REQUIREMENT »
Copy each line of the following material exactly.

DATA SECTION »
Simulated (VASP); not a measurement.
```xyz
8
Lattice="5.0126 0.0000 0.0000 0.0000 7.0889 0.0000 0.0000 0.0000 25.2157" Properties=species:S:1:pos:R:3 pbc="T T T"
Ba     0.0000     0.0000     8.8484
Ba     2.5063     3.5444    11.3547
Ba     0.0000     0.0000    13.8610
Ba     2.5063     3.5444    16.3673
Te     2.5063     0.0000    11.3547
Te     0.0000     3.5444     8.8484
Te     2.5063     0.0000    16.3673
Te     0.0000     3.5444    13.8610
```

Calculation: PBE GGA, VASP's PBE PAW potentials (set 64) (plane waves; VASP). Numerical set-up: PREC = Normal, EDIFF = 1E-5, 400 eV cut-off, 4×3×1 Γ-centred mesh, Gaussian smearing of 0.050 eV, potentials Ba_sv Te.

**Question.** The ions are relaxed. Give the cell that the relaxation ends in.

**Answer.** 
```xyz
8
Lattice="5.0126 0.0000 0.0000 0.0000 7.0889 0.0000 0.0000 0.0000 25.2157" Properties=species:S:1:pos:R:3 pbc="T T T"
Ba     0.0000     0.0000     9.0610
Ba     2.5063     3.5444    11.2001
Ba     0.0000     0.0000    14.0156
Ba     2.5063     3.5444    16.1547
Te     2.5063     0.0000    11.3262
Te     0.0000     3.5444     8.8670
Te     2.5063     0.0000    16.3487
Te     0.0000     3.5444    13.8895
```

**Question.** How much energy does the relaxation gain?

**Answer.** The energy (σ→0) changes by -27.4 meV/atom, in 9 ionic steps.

ANSWER SECTION »
Simulated (VASP); not a measurement.
```xyz
8
Lattice="5.0126 0.0000 0.0000 0.0000 7.0889 0.0000 0.0000 0.0000 25.2157" Properties=species:S:1:pos:R:3 pbc="T T T"
Ba     0.0000     0.0000     8.8484
Ba     2.5063     3.5444    11.3547
Ba     0.0000     0.0000    13.8610
Ba     2.5063     3.5444    16.3673
Te     2.5063     0.0000    11.3547
Te     0.0000     3.5444     8.8484
Te     2.5063     0.0000    16.3673
Te     0.0000     3.5444    13.8610
```

Calculation: PBE GGA, VASP's PBE PAW potentials (set 64) (plane waves; VASP). Numerical set-up: PREC = Normal, EDIFF = 1E-5, 400 eV cut-off, 4×3×1 Γ-centred mesh, Gaussian smearing of 0.050 eV, potentials Ba_sv Te.

**Question.** The ions are relaxed. Give the cell that the relaxation ends in.

**Answer.** 
```xyz
8
Lattice="5.0126 0.0000 0.0000 0.0000 7.0889 0.0000 0.0000 0.0000 25.2157" Properties=species:S:1:pos:R:3 pbc="T T T"
Ba     0.0000     0.0000     9.0610
Ba     2.5063     3.5444    11.2001
Ba     0.0000     0.0000    14.0156
Ba     2.5063     3.5444    16.1547
Te     2.5063     0.0000    11.3262
Te     0.0000     3.5444     8.8670
Te     2.5063     0.0000    16.3487
Te     0.0000     3.5444    13.8895
```

**Question.** How much energy does the relaxation gain?

**Answer.** The energy (σ→0) changes by -27.4 meV/atom, in 9 ionic steps.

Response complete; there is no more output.